• _TASK ITEM_: All that is wanted is a word-for-word copy of the data from its first line to the line containing "Put them in", both included.

• _DATA TO EXAMINE_:
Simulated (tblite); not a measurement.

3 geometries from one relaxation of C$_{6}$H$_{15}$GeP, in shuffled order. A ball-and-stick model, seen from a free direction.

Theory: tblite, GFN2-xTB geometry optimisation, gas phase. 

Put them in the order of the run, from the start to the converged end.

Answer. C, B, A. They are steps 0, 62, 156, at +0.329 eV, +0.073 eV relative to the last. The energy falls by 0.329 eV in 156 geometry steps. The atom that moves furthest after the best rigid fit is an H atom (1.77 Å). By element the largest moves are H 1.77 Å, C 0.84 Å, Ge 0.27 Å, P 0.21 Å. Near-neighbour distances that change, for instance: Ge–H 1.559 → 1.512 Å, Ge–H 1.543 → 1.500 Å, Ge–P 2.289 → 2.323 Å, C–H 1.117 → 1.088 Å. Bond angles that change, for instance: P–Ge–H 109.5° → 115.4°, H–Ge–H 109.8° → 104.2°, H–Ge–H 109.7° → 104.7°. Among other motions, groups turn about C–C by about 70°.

• _EXERCISE OUTPUT_:
Simulated (tblite); not a measurement.

3 geometries from one relaxation of C$_{6}$H$_{15}$GeP, in shuffled order. A ball-and-stick model, seen from a free direction.

Theory: tblite, GFN2-xTB geometry optimisation, gas phase. 

Put them in the order of the run, from the start to the converged end.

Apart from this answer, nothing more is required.